AVAILABLE DATA:
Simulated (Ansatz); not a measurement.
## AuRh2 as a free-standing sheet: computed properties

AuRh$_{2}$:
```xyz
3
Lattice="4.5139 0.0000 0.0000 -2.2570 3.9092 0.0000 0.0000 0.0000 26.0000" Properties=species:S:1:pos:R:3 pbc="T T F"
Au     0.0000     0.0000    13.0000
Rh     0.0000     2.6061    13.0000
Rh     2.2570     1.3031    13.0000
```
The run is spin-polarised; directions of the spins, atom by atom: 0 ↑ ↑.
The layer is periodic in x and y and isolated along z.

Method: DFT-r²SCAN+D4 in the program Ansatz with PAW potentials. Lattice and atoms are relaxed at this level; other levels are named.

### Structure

ASSIGNED TASK: From the first line to the last, return the data exactly as written.

RESPONSE:
Simulated (Ansatz); not a measurement.
## AuRh2 as a free-standing sheet: computed properties

AuRh$_{2}$:
```xyz
3
Lattice="4.5139 0.0000 0.0000 -2.2570 3.9092 0.0000 0.0000 0.0000 26.0000" Properties=species:S:1:pos:R:3 pbc="T T F"
Au     0.0000     0.0000    13.0000
Rh     0.0000     2.6061    13.0000
Rh     2.2570     1.3031    13.0000
```
The run is spin-polarised; directions of the spins, atom by atom: 0 ↑ ↑.
The layer is periodic in x and y and isolated along z.

Method: DFT-r²SCAN+D4 in the program Ansatz with PAW potentials. Lattice and atoms are relaxed at this level; other levels are named.

### Structure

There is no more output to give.